Start of Extracted material

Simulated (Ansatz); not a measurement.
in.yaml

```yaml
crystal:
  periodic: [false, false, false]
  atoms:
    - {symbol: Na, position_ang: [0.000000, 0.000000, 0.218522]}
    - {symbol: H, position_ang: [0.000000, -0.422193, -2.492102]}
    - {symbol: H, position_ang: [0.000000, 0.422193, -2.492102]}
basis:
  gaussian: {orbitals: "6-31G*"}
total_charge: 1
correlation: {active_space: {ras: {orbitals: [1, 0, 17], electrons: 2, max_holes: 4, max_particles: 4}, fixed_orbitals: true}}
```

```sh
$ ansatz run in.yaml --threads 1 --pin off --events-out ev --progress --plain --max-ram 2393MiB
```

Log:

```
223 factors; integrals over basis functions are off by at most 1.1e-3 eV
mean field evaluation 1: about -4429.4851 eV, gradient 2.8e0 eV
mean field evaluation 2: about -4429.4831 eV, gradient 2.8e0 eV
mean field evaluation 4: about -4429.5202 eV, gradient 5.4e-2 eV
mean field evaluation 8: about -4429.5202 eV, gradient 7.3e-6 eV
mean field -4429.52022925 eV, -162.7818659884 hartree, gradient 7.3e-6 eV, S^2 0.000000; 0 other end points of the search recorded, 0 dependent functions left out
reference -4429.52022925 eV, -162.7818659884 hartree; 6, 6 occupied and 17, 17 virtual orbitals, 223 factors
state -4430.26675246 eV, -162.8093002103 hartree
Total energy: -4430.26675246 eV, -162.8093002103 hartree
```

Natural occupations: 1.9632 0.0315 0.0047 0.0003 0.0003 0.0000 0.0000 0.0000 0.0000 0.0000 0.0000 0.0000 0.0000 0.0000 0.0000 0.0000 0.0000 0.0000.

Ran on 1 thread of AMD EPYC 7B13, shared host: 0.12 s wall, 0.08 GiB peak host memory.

End of Extracted material

== Work request ==
From the first line above through the line that contains "Natural occupations: 1.9632", quote each line exactly. Output nothing more.

== Response area ==
Simulated (Ansatz); not a measurement.
in.yaml

```yaml
crystal:
  periodic: [false, false, false]
  atoms:
    - {symbol: Na, position_ang: [0.000000, 0.000000, 0.218522]}
    - {symbol: H, position_ang: [0.000000, -0.422193, -2.492102]}
    - {symbol: H, position_ang: [0.000000, 0.422193, -2.492102]}
basis:
  gaussian: {orbitals: "6-31G*"}
total_charge: 1
correlation: {active_space: {ras: {orbitals: [1, 0, 17], electrons: 2, max_holes: 4, max_particles: 4}, fixed_orbitals: true}}
```

```sh
$ ansatz run in.yaml --threads 1 --pin off --events-out ev --progress --plain --max-ram 2393MiB
```

Log:

```
223 factors; integrals over basis functions are off by at most 1.1e-3 eV
mean field evaluation 1: about -4429.4851 eV, gradient 2.8e0 eV
mean field evaluation 2: about -4429.4831 eV, gradient 2.8e0 eV
mean field evaluation 4: about -4429.5202 eV, gradient 5.4e-2 eV
mean field evaluation 8: about -4429.5202 eV, gradient 7.3e-6 eV
mean field -4429.52022925 eV, -162.7818659884 hartree, gradient 7.3e-6 eV, S^2 0.000000; 0 other end points of the search recorded, 0 dependent functions left out
reference -4429.52022925 eV, -162.7818659884 hartree; 6, 6 occupied and 17, 17 virtual orbitals, 223 factors
state -4430.26675246 eV, -162.8093002103 hartree
Total energy: -4430.26675246 eV, -162.8093002103 hartree
```

Natural occupations: 1.9632 0.0315 0.0047 0.0003 0.0003 0.0000 0.0000 0.0000 0.0000 0.0000 0.0000 0.0000 0.0000 0.0000 0.0000 0.0000 0.0000 0.0000.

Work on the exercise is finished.